WORK INSTRUCTION: All the data below should be printed again without a single difference.

DATA EXTRACT:
++++++++

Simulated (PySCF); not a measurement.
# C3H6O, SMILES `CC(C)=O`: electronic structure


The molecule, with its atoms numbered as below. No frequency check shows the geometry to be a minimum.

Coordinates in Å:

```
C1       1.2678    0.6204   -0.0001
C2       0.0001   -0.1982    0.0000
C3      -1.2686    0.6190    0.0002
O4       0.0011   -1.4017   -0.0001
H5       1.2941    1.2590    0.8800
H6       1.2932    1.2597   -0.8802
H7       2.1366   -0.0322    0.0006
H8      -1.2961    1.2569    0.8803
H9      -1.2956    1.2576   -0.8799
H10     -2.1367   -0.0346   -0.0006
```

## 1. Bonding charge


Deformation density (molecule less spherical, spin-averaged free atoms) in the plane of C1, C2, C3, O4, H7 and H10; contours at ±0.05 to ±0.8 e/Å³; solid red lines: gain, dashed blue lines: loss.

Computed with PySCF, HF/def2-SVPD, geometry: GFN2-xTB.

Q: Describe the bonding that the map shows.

++++++++

WORKED SOLUTION:
Simulated (PySCF); not a measurement.
# C3H6O, SMILES `CC(C)=O`: electronic structure


The molecule, with its atoms numbered as below. No frequency check shows the geometry to be a minimum.

Coordinates in Å:

```
C1       1.2678    0.6204   -0.0001
C2       0.0001   -0.1982    0.0000
C3      -1.2686    0.6190    0.0002
O4       0.0011   -1.4017   -0.0001
H5       1.2941    1.2590    0.8800
H6       1.2932    1.2597   -0.8802
H7       2.1366   -0.0322    0.0006
H8      -1.2961    1.2569    0.8803
H9      -1.2956    1.2576   -0.8799
H10     -2.1367   -0.0346   -0.0006
```

## 1. Bonding charge


Deformation density (molecule less spherical, spin-averaged free atoms) in the plane of C1, C2, C3, O4, H7 and H10; contours at ±0.05 to ±0.8 e/Å³; solid red lines: gain, dashed blue lines: loss.

Computed with PySCF, HF/def2-SVPD, geometry: GFN2-xTB.

Q: Describe the bonding that the map shows.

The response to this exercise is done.